- [Raw data]
********************
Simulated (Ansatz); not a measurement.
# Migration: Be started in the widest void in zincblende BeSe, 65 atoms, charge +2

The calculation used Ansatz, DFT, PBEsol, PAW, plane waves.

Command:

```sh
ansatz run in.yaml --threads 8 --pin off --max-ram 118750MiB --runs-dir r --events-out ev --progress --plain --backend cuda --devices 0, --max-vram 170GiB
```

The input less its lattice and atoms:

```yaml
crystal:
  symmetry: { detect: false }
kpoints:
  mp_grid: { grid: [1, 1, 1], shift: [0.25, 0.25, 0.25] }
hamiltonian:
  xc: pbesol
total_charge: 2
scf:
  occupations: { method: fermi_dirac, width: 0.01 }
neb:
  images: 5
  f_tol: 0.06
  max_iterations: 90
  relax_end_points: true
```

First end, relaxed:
********************

- [Work order]
Taking the records from the top, repeat each line exactly until you have repeated the line that contains "The input less".

- [Result]
Simulated (Ansatz); not a measurement.
# Migration: Be started in the widest void in zincblende BeSe, 65 atoms, charge +2

The calculation used Ansatz, DFT, PBEsol, PAW, plane waves.

Command:

```sh
ansatz run in.yaml --threads 8 --pin off --max-ram 118750MiB --runs-dir r --events-out ev --progress --plain --backend cuda --devices 0, --max-vram 170GiB
```

The input less its lattice and atoms:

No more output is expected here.